Activity:
Retype word for word the lines of the data below, from the first to the one bearing "The input geometry", with that one included.

※

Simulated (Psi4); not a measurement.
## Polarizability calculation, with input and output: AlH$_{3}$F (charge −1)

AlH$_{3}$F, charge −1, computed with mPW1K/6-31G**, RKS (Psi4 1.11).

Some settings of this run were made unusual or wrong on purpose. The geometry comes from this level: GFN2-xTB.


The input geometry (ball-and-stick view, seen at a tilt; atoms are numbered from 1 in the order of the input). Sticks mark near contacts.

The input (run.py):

※

Your solution:
Simulated (Psi4); not a measurement.
## Polarizability calculation, with input and output: AlH$_{3}$F (charge −1)

AlH$_{3}$F, charge −1, computed with mPW1K/6-31G**, RKS (Psi4 1.11).

Some settings of this run were made unusual or wrong on purpose. The geometry comes from this level: GFN2-xTB.


The input geometry (ball-and-stick view, seen at a tilt; atoms are numbered from 1 in the order of the input). Sticks mark near contacts.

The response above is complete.